* _Exercise_
Write out the records again exactly. Nothing should be dropped.

* _Data for analysis_
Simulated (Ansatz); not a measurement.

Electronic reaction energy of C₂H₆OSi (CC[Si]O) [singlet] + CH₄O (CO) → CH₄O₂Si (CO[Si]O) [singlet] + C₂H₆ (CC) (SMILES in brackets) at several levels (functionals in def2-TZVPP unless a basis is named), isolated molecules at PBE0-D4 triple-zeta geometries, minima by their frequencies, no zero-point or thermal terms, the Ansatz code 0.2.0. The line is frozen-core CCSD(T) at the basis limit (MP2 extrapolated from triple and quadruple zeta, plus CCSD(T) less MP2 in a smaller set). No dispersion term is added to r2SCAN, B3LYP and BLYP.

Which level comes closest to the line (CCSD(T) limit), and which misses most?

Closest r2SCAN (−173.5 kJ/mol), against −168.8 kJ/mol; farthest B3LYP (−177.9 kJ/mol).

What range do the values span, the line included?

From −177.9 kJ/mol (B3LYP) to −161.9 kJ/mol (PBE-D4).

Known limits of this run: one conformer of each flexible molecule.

* _Task output_
Simulated (Ansatz); not a measurement.

Electronic reaction energy of C₂H₆OSi (CC[Si]O) [singlet] + CH₄O (CO) → CH₄O₂Si (CO[Si]O) [singlet] + C₂H₆ (CC) (SMILES in brackets) at several levels (functionals in def2-TZVPP unless a basis is named), isolated molecules at PBE0-D4 triple-zeta geometries, minima by their frequencies, no zero-point or thermal terms, the Ansatz code 0.2.0. The line is frozen-core CCSD(T) at the basis limit (MP2 extrapolated from triple and quadruple zeta, plus CCSD(T) less MP2 in a smaller set). No dispersion term is added to r2SCAN, B3LYP and BLYP.

Which level comes closest to the line (CCSD(T) limit), and which misses most?

Closest r2SCAN (−173.5 kJ/mol), against −168.8 kJ/mol; farthest B3LYP (−177.9 kJ/mol).

What range do the values span, the line included?

From −177.9 kJ/mol (B3LYP) to −161.9 kJ/mol (PBE-D4).

Known limits of this run: one conformer of each flexible molecule.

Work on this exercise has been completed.